#### [Given entries]
::::::::

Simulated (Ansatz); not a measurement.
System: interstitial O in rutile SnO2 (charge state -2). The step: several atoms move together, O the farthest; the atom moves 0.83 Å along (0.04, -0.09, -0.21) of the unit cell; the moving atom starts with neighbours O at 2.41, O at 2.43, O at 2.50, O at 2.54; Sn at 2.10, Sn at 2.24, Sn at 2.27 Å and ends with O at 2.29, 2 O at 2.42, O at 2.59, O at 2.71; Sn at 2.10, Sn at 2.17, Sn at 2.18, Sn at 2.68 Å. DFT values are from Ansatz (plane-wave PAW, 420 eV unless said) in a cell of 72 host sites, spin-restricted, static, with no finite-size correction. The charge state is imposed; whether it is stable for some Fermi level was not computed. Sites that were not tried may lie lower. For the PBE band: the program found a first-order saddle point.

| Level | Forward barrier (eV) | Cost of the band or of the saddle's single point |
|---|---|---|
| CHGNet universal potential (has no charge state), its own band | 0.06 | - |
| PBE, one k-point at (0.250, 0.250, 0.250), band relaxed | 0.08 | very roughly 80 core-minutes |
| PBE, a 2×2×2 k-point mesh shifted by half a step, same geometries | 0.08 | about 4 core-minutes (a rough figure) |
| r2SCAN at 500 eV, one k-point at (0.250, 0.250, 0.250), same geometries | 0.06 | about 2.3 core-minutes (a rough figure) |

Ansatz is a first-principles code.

::::::::

Write out a word-for-word copy of every entry above.

#### [Task output]
Simulated (Ansatz); not a measurement.
System: interstitial O in rutile SnO2 (charge state -2). The step: several atoms move together, O the farthest; the atom moves 0.83 Å along (0.04, -0.09, -0.21) of the unit cell; the moving atom starts with neighbours O at 2.41, O at 2.43, O at 2.50, O at 2.54; Sn at 2.10, Sn at 2.24, Sn at 2.27 Å and ends with O at 2.29, 2 O at 2.42, O at 2.59, O at 2.71; Sn at 2.10, Sn at 2.17, Sn at 2.18, Sn at 2.68 Å. DFT values are from Ansatz (plane-wave PAW, 420 eV unless said) in a cell of 72 host sites, spin-restricted, static, with no finite-size correction. The charge state is imposed; whether it is stable for some Fermi level was not computed. Sites that were not tried may lie lower. For the PBE band: the program found a first-order saddle point.

| Level | Forward barrier (eV) | Cost of the band or of the saddle's single point |
|---|---|---|
| CHGNet universal potential (has no charge state), its own band | 0.06 | - |
| PBE, one k-point at (0.250, 0.250, 0.250), band relaxed | 0.08 | very roughly 80 core-minutes |
| PBE, a 2×2×2 k-point mesh shifted by half a step, same geometries | 0.08 | about 4 core-minutes (a rough figure) |
| r2SCAN at 500 eV, one k-point at (0.250, 0.250, 0.250), same geometries | 0.06 | about 2.3 core-minutes (a rough figure) |

Ansatz is a first-principles code.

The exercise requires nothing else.